DATA SUPPLIED
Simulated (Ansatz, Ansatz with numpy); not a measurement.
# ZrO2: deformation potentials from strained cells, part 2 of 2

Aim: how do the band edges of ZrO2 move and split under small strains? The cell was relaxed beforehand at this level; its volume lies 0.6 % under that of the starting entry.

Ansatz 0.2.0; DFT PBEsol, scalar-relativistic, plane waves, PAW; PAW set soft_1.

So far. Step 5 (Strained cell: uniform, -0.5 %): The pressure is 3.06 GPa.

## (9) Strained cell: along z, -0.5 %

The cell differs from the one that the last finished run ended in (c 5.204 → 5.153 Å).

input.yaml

ASSIGNMENT
One stretch of the lines above is wanted, from the line that contains "## (9) Strained cell: along z, -0.5 %" through the line that contains "The cell differs". Output it exactly.

ANSWER BOX
## (9) Strained cell: along z, -0.5 %

The cell differs from the one that the last finished run ended in (c 5.204 → 5.153 Å).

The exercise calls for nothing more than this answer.